» Data excerpts
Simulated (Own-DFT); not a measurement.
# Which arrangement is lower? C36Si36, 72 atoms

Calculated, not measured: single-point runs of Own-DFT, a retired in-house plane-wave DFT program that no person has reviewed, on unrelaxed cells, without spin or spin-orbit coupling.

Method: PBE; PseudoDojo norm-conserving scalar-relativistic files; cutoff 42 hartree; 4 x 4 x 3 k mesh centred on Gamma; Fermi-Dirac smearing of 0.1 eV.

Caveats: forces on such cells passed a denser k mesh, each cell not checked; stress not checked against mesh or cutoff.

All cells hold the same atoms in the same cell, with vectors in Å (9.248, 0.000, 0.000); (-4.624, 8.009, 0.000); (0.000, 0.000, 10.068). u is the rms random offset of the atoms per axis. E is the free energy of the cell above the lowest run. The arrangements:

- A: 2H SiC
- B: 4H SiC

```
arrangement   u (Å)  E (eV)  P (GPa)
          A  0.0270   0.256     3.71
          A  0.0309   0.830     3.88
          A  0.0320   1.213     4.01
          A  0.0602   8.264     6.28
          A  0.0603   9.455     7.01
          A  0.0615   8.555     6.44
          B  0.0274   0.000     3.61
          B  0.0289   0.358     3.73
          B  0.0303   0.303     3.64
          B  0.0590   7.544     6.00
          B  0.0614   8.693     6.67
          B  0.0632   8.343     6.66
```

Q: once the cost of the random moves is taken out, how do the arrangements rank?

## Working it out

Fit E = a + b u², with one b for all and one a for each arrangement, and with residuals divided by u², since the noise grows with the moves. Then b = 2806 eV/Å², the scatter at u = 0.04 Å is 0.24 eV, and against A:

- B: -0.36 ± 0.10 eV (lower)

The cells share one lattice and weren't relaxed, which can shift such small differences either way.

» Brief
Retype the entries exactly from the first line, stopping after the line with "Calculated, not measured: single-point".

» Worked solution
Simulated (Own-DFT); not a measurement.
# Which arrangement is lower? C36Si36, 72 atoms

Calculated, not measured: single-point runs of Own-DFT, a retired in-house plane-wave DFT program that no person has reviewed, on unrelaxed cells, without spin or spin-orbit coupling.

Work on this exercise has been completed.